### [Entries provided]
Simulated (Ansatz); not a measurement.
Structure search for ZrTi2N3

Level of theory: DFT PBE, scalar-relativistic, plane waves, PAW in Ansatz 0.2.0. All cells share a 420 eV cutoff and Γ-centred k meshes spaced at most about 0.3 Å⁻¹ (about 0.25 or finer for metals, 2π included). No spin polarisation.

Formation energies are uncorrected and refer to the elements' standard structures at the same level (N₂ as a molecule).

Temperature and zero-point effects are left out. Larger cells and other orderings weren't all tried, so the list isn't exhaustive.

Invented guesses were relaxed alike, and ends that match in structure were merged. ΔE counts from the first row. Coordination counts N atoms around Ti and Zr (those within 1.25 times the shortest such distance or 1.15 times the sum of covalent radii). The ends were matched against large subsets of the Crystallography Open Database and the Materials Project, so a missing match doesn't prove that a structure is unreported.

### [Required action]
For this exercise, repeat exactly the lines of the data above from the one with "Level of theory: DFT" down to the one with "Temperature and zero-point", both end lines included.

### [Result]
Level of theory: DFT PBE, scalar-relativistic, plane waves, PAW in Ansatz 0.2.0. All cells share a 420 eV cutoff and Γ-centred k meshes spaced at most about 0.3 Å⁻¹ (about 0.25 or finer for metals, 2π included). No spin polarisation.

Formation energies are uncorrected and refer to the elements' standard structures at the same level (N₂ as a molecule).

Temperature and zero-point effects are left out. Larger cells and other orderings weren't all tried, so the list isn't exhaustive.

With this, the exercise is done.